BRIEF ▸ Each line in the records below, from the one that contains "The pressure is" to the one that contains "Caveat: the cell", should be reproduced exactly, the first and last included.

*** Opening of PROVIDED DATA ***

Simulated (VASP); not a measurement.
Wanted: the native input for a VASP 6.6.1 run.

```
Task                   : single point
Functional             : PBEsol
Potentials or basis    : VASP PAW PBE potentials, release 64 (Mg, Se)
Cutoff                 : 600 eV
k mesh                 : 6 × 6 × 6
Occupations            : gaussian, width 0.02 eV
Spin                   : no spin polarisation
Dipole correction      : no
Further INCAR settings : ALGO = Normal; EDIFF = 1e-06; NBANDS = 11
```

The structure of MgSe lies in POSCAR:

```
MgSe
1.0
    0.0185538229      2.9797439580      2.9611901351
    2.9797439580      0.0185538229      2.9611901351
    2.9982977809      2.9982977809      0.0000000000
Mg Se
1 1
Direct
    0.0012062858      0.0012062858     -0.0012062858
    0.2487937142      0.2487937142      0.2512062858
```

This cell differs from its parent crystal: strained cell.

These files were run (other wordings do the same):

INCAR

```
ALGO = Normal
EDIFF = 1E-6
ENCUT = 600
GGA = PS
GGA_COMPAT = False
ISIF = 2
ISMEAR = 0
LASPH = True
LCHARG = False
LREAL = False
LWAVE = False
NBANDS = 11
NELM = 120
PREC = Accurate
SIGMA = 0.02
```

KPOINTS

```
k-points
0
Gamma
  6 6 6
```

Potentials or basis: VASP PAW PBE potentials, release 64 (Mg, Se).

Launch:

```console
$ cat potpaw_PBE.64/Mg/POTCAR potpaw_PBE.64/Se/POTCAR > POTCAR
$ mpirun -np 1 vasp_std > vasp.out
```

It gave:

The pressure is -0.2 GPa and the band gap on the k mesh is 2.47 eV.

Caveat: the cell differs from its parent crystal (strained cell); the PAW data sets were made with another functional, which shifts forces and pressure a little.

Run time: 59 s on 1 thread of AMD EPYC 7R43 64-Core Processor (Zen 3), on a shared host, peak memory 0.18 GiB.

*** Close of PROVIDED DATA ***

WORKED SOLUTION ▸
The pressure is -0.2 GPa and the band gap on the k mesh is 2.47 eV.

Caveat: the cell differs from its parent crystal (strained cell); the PAW data sets were made with another functional, which shifts forces and pressure a little.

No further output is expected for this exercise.